START Excerpted records

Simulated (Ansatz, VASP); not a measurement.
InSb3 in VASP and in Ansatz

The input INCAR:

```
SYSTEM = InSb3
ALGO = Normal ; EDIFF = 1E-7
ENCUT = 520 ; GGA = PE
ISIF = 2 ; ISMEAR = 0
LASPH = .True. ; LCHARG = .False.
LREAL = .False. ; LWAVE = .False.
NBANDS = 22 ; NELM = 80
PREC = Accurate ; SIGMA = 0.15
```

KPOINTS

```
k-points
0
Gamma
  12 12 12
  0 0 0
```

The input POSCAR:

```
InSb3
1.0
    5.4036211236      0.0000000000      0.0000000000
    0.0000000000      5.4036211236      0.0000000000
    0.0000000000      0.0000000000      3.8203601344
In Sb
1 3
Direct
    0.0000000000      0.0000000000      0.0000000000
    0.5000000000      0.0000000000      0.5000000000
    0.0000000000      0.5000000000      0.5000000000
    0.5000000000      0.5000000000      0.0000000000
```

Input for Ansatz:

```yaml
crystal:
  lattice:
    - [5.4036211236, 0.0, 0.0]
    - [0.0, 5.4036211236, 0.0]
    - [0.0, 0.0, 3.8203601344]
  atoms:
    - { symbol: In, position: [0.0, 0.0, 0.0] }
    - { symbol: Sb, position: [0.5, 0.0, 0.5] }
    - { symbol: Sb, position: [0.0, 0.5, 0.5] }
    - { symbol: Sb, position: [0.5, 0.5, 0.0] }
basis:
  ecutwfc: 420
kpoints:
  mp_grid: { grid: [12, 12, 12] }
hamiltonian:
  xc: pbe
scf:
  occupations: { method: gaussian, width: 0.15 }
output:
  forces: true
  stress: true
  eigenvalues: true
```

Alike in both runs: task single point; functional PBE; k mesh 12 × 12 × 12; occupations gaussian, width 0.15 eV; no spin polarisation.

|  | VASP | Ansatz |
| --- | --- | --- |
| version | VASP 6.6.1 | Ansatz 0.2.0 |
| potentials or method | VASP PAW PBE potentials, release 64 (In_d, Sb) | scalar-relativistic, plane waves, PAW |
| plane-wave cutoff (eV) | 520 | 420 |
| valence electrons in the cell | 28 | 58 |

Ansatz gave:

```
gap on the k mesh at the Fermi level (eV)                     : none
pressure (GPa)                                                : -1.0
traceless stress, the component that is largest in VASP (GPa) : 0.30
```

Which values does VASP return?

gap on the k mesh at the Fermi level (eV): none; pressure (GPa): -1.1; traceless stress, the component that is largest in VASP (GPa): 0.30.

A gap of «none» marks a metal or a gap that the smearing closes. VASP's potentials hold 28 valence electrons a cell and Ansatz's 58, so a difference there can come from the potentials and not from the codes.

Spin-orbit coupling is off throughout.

END Excerpted records

Assigned task: From the listing above, the lines starting with the one that has "Alike in both" and running through the one that has "from the codes." should be copied exactly, ends included.

Answer space:
Alike in both runs: task single point; functional PBE; k mesh 12 × 12 × 12; occupations gaussian, width 0.15 eV; no spin polarisation.

|  | VASP | Ansatz |
| --- | --- | --- |
| version | VASP 6.6.1 | Ansatz 0.2.0 |
| potentials or method | VASP PAW PBE potentials, release 64 (In_d, Sb) | scalar-relativistic, plane waves, PAW |
| plane-wave cutoff (eV) | 520 | 420 |
| valence electrons in the cell | 28 | 58 |

Ansatz gave:

```
gap on the k mesh at the Fermi level (eV)                     : none
pressure (GPa)                                                : -1.0
traceless stress, the component that is largest in VASP (GPa) : 0.30
```

Which values does VASP return?

gap on the k mesh at the Fermi level (eV): none; pressure (GPa): -1.1; traceless stress, the component that is largest in VASP (GPa): 0.30.

A gap of «none» marks a metal or a gap that the smearing closes. VASP's potentials hold 28 valence electrons a cell and Ansatz's 58, so a difference there can come from the potentials and not from the codes.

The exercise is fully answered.